Data shown:
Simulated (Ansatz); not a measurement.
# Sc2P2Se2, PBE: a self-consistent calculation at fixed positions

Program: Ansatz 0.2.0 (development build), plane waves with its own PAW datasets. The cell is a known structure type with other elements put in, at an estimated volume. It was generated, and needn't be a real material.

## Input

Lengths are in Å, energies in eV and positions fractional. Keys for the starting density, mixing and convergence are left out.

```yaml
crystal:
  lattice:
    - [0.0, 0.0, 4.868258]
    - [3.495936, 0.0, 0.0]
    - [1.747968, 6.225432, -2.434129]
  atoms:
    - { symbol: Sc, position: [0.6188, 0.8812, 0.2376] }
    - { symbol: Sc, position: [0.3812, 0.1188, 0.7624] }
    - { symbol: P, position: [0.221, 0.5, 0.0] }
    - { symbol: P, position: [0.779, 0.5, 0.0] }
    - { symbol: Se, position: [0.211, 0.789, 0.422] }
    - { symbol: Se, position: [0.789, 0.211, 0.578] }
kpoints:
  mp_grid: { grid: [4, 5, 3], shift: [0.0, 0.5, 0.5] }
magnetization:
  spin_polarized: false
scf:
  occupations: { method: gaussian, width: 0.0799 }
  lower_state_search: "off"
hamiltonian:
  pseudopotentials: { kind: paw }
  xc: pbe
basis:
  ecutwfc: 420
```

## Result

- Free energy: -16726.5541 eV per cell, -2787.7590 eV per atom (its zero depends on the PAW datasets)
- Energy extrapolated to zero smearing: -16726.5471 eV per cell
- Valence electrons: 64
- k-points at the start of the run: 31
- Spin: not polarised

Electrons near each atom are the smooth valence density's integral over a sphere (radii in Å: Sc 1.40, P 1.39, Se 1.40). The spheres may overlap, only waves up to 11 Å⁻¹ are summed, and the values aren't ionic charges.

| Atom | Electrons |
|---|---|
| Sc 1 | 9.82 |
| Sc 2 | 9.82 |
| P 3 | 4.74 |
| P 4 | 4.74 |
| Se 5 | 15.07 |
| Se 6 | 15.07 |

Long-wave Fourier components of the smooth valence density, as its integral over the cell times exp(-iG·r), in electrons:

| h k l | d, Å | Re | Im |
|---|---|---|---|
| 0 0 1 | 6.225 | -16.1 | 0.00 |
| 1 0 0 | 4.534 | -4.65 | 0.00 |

Required action:
Return, word for word, every line from the top of the entries down to the line that holds "- Spin: not polarised", both included.

Response box:
Simulated (Ansatz); not a measurement.
# Sc2P2Se2, PBE: a self-consistent calculation at fixed positions

Program: Ansatz 0.2.0 (development build), plane waves with its own PAW datasets. The cell is a known structure type with other elements put in, at an estimated volume. It was generated, and needn't be a real material.

## Input

Lengths are in Å, energies in eV and positions fractional. Keys for the starting density, mixing and convergence are left out.

```yaml
crystal:
  lattice:
    - [0.0, 0.0, 4.868258]
    - [3.495936, 0.0, 0.0]
    - [1.747968, 6.225432, -2.434129]
  atoms:
    - { symbol: Sc, position: [0.6188, 0.8812, 0.2376] }
    - { symbol: Sc, position: [0.3812, 0.1188, 0.7624] }
    - { symbol: P, position: [0.221, 0.5, 0.0] }
    - { symbol: P, position: [0.779, 0.5, 0.0] }
    - { symbol: Se, position: [0.211, 0.789, 0.422] }
    - { symbol: Se, position: [0.789, 0.211, 0.578] }
kpoints:
  mp_grid: { grid: [4, 5, 3], shift: [0.0, 0.5, 0.5] }
magnetization:
  spin_polarized: false
scf:
  occupations: { method: gaussian, width: 0.0799 }
  lower_state_search: "off"
hamiltonian:
  pseudopotentials: { kind: paw }
  xc: pbe
basis:
  ecutwfc: 420
```

## Result

- Free energy: -16726.5541 eV per cell, -2787.7590 eV per atom (its zero depends on the PAW datasets)
- Energy extrapolated to zero smearing: -16726.5471 eV per cell
- Valence electrons: 64
- k-points at the start of the run: 31
- Spin: not polarised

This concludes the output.